** ASSIGNMENT **
Reproduce exactly the lines below, from the first through the one containing "Left: the surroundings", and nothing more.

===== EXTRACTED MATERIAL =====

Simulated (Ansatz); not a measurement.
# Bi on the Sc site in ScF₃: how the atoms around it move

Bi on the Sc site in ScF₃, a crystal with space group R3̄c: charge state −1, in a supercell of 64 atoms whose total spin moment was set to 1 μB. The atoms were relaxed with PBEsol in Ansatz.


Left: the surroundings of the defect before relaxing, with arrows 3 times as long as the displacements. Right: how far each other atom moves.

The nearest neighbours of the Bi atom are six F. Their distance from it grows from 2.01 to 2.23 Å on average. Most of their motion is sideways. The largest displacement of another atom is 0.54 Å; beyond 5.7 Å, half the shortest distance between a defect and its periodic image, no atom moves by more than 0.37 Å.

=====

** TASK OUTPUT **
Simulated (Ansatz); not a measurement.
# Bi on the Sc site in ScF₃: how the atoms around it move

Bi on the Sc site in ScF₃, a crystal with space group R3̄c: charge state −1, in a supercell of 64 atoms whose total spin moment was set to 1 μB. The atoms were relaxed with PBEsol in Ansatz.


Left: the surroundings of the defect before relaxing, with arrows 3 times as long as the displacements. Right: how far each other atom moves.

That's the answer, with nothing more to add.